> **RECORDED INFORMATION**
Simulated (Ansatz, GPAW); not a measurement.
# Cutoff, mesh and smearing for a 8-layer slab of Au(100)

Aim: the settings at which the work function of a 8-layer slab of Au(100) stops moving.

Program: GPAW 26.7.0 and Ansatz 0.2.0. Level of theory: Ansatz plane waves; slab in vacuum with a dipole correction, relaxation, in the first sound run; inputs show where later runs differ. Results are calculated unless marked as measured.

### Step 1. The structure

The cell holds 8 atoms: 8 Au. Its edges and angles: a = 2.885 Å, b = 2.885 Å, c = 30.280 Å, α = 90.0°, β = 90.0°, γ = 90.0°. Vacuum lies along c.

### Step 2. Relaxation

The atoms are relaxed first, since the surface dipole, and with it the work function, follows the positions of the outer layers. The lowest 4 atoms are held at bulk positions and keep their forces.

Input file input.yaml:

> **WORK INSTRUCTION**
Beginning with the opening line above, retype the records exactly through the line with "The atoms are", both ends included.

> **YOUR SOLUTION**
Simulated (Ansatz, GPAW); not a measurement.
# Cutoff, mesh and smearing for a 8-layer slab of Au(100)

Aim: the settings at which the work function of a 8-layer slab of Au(100) stops moving.

Program: GPAW 26.7.0 and Ansatz 0.2.0. Level of theory: Ansatz plane waves; slab in vacuum with a dipole correction, relaxation, in the first sound run; inputs show where later runs differ. Results are calculated unless marked as measured.

### Step 1. The structure

The cell holds 8 atoms: 8 Au. Its edges and angles: a = 2.885 Å, b = 2.885 Å, c = 30.280 Å, α = 90.0°, β = 90.0°, γ = 90.0°. Vacuum lies along c.

### Step 2. Relaxation

The atoms are relaxed first, since the surface dipole, and with it the work function, follows the positions of the outer layers. The lowest 4 atoms are held at bulk positions and keep their forces.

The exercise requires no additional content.